→ Supplied information:
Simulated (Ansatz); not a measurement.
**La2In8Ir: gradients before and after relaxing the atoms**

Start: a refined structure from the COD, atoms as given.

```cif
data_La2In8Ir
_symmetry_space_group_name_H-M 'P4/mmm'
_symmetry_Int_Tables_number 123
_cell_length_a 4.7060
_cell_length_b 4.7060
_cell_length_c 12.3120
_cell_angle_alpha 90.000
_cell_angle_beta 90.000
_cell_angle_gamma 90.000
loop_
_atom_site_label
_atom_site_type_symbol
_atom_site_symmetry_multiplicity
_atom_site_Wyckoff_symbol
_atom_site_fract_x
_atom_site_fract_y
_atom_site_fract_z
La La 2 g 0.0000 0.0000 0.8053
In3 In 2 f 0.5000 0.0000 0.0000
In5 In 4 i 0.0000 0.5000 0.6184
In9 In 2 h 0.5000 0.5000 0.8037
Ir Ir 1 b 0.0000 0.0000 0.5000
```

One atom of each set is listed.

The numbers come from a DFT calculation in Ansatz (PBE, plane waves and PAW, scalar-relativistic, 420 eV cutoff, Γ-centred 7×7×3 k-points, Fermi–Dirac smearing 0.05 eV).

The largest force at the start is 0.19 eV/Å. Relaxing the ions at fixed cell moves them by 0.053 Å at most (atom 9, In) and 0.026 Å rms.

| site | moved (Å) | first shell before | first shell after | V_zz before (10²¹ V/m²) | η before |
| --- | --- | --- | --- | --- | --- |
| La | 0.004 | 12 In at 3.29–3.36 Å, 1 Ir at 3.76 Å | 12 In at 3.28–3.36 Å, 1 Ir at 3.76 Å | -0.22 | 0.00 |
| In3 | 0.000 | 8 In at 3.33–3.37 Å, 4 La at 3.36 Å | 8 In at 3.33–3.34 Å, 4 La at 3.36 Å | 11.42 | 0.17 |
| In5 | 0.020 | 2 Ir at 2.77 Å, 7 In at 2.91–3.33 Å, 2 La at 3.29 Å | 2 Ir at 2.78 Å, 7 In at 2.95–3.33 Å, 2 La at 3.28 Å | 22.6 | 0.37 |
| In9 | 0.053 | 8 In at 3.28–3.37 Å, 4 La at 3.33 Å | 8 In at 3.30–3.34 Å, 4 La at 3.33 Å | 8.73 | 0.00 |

→ Exercise:
Write out exactly, please, the lines beginning at the start of the material and ending with the line that holds "The largest force", both included.

→ Expected answer:
Simulated (Ansatz); not a measurement.
**La2In8Ir: gradients before and after relaxing the atoms**

Start: a refined structure from the COD, atoms as given.

```cif
data_La2In8Ir
_symmetry_space_group_name_H-M 'P4/mmm'
_symmetry_Int_Tables_number 123
_cell_length_a 4.7060
_cell_length_b 4.7060
_cell_length_c 12.3120
_cell_angle_alpha 90.000
_cell_angle_beta 90.000
_cell_angle_gamma 90.000
loop_
_atom_site_label
_atom_site_type_symbol
_atom_site_symmetry_multiplicity
_atom_site_Wyckoff_symbol
_atom_site_fract_x
_atom_site_fract_y
_atom_site_fract_z
La La 2 g 0.0000 0.0000 0.8053
In3 In 2 f 0.5000 0.0000 0.0000
In5 In 4 i 0.0000 0.5000 0.6184
In9 In 2 h 0.5000 0.5000 0.8037
Ir Ir 1 b 0.0000 0.0000 0.5000
```

One atom of each set is listed.

The numbers come from a DFT calculation in Ansatz (PBE, plane waves and PAW, scalar-relativistic, 420 eV cutoff, Γ-centred 7×7×3 k-points, Fermi–Dirac smearing 0.05 eV).

The largest force at the start is 0.19 eV/Å. Relaxing the ions at fixed cell moves them by 0.053 Å at most (atom 9, In) and 0.026 Å rms.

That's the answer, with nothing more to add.